Give back exactly the lines that run from the beginning of the entries to the line containing "The pressure is", both included, and nothing else.

LISTED ENTRIES
============
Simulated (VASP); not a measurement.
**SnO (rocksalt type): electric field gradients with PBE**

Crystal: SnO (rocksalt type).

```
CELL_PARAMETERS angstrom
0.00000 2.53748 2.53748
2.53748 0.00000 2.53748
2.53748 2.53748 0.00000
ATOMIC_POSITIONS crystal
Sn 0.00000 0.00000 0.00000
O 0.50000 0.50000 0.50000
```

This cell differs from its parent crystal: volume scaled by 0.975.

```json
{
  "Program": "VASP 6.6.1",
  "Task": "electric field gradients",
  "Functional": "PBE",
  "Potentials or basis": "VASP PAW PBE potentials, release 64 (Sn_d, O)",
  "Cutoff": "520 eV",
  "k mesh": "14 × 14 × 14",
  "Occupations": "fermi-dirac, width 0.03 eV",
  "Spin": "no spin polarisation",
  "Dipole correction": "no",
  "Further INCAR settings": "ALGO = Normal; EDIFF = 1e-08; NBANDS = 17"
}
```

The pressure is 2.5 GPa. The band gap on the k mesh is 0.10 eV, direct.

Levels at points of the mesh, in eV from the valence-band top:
============

WRITTEN RESPONSE
Simulated (VASP); not a measurement.
**SnO (rocksalt type): electric field gradients with PBE**

Crystal: SnO (rocksalt type).

```
CELL_PARAMETERS angstrom
0.00000 2.53748 2.53748
2.53748 0.00000 2.53748
2.53748 2.53748 0.00000
ATOMIC_POSITIONS crystal
Sn 0.00000 0.00000 0.00000
O 0.50000 0.50000 0.50000
```

This cell differs from its parent crystal: volume scaled by 0.975.

```json
{
  "Program": "VASP 6.6.1",
  "Task": "electric field gradients",
  "Functional": "PBE",
  "Potentials or basis": "VASP PAW PBE potentials, release 64 (Sn_d, O)",
  "Cutoff": "520 eV",
  "k mesh": "14 × 14 × 14",
  "Occupations": "fermi-dirac, width 0.03 eV",
  "Spin": "no spin polarisation",
  "Dipole correction": "no",
  "Further INCAR settings": "ALGO = Normal; EDIFF = 1e-08; NBANDS = 17"
}
```

The pressure is 2.5 GPa. The band gap on the k mesh is 0.10 eV, direct.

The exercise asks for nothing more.